[Required action] A faithful copy of the whole listing is the goal. Match it exactly.

[Extracted information]
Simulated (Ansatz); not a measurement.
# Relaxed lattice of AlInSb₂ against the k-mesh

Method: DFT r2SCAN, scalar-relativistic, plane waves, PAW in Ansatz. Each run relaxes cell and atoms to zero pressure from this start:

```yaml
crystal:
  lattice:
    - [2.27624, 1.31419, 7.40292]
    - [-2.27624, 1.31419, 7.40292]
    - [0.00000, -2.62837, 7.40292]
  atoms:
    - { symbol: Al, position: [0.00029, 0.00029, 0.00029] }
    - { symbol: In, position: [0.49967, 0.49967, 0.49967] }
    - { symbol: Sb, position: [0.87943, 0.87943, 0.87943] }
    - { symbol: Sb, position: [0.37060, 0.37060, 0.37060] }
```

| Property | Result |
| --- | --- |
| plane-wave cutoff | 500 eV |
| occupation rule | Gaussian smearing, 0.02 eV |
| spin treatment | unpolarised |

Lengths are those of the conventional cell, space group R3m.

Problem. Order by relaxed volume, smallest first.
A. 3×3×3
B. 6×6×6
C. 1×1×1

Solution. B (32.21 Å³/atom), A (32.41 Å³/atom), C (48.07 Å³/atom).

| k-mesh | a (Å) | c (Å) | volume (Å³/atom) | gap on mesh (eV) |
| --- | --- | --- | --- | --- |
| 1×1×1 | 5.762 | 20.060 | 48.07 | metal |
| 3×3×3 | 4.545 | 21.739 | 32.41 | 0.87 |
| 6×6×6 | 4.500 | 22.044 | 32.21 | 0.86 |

[Worked solution]
Simulated (Ansatz); not a measurement.
# Relaxed lattice of AlInSb₂ against the k-mesh

Method: DFT r2SCAN, scalar-relativistic, plane waves, PAW in Ansatz. Each run relaxes cell and atoms to zero pressure from this start:

```yaml
crystal:
  lattice:
    - [2.27624, 1.31419, 7.40292]
    - [-2.27624, 1.31419, 7.40292]
    - [0.00000, -2.62837, 7.40292]
  atoms:
    - { symbol: Al, position: [0.00029, 0.00029, 0.00029] }
    - { symbol: In, position: [0.49967, 0.49967, 0.49967] }
    - { symbol: Sb, position: [0.87943, 0.87943, 0.87943] }
    - { symbol: Sb, position: [0.37060, 0.37060, 0.37060] }
```

| Property | Result |
| --- | --- |
| plane-wave cutoff | 500 eV |
| occupation rule | Gaussian smearing, 0.02 eV |
| spin treatment | unpolarised |

Lengths are those of the conventional cell, space group R3m.

Problem. Order by relaxed volume, smallest first.
A. 3×3×3
B. 6×6×6
C. 1×1×1

Solution. B (32.21 Å³/atom), A (32.41 Å³/atom), C (48.07 Å³/atom).

| k-mesh | a (Å) | c (Å) | volume (Å³/atom) | gap on mesh (eV) |
| --- | --- | --- | --- | --- |
| 1×1×1 | 5.762 | 20.060 | 48.07 | metal |
| 3×3×3 | 4.545 | 21.739 | 32.41 | 0.87 |
| 6×6×6 | 4.500 | 22.044 | 32.21 | 0.86 |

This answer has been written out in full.